Start of EXCERPTED RECORDS

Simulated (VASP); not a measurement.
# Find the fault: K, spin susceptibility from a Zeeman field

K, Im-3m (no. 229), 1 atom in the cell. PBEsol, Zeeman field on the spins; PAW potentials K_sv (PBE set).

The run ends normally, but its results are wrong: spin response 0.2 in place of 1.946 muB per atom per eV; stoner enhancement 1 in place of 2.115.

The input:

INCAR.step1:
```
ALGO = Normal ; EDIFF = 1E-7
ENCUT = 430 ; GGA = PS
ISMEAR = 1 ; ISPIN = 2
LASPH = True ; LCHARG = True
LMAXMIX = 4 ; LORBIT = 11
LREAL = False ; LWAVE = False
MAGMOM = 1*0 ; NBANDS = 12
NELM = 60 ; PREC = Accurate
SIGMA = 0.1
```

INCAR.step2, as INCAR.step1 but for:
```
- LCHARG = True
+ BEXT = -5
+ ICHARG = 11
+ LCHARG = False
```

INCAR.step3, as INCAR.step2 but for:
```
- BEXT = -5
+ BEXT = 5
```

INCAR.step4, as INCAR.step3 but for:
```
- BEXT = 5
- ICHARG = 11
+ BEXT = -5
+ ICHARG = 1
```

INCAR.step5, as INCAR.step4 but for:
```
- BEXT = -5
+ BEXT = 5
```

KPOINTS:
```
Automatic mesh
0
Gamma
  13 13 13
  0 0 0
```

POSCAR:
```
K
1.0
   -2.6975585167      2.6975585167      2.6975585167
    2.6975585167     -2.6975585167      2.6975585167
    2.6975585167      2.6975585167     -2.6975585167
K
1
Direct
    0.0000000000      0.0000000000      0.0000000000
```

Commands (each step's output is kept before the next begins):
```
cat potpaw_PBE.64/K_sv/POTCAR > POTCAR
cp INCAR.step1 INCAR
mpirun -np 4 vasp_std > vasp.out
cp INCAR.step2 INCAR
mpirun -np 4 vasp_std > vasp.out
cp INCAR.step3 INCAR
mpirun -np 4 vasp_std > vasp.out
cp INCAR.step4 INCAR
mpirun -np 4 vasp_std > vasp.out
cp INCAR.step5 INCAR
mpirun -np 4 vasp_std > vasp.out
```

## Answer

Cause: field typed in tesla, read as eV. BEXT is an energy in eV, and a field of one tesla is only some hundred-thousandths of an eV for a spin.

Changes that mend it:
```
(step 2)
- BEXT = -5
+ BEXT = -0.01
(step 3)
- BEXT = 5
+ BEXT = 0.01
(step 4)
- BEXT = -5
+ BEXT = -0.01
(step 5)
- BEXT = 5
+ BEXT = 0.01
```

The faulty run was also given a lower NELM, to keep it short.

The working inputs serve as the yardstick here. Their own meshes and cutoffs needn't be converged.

End of EXCERPTED RECORDS

WORK TASK:
From the records above, transcribe exactly the run of lines that opens with the line holding "INCAR.step3, as INCAR.step2" and closes with the line holding "The faulty run", both included.

RESPONSE AREA:
INCAR.step3, as INCAR.step2 but for:
```
- BEXT = -5
+ BEXT = 5
```

INCAR.step4, as INCAR.step3 but for:
```
- BEXT = 5
- ICHARG = 11
+ BEXT = -5
+ ICHARG = 1
```

INCAR.step5, as INCAR.step4 but for:
```
- BEXT = -5
+ BEXT = 5
```

KPOINTS:
```
Automatic mesh
0
Gamma
  13 13 13
  0 0 0
```

POSCAR:
```
K
1.0
   -2.6975585167      2.6975585167      2.6975585167
    2.6975585167     -2.6975585167      2.6975585167
    2.6975585167      2.6975585167     -2.6975585167
K
1
Direct
    0.0000000000      0.0000000000      0.0000000000
```

Commands (each step's output is kept before the next begins):
```
cat potpaw_PBE.64/K_sv/POTCAR > POTCAR
cp INCAR.step1 INCAR
mpirun -np 4 vasp_std > vasp.out
cp INCAR.step2 INCAR
mpirun -np 4 vasp_std > vasp.out
cp INCAR.step3 INCAR
mpirun -np 4 vasp_std > vasp.out
cp INCAR.step4 INCAR
mpirun -np 4 vasp_std > vasp.out
cp INCAR.step5 INCAR
mpirun -np 4 vasp_std > vasp.out
```

## Answer

Cause: field typed in tesla, read as eV. BEXT is an energy in eV, and a field of one tesla is only some hundred-thousandths of an eV for a spin.

Changes that mend it:
```
(step 2)
- BEXT = -5
+ BEXT = -0.01
(step 3)
- BEXT = 5
+ BEXT = 0.01
(step 4)
- BEXT = -5
+ BEXT = -0.01
(step 5)
- BEXT = 5
+ BEXT = 0.01
```

The faulty run was also given a lower NELM, to keep it short.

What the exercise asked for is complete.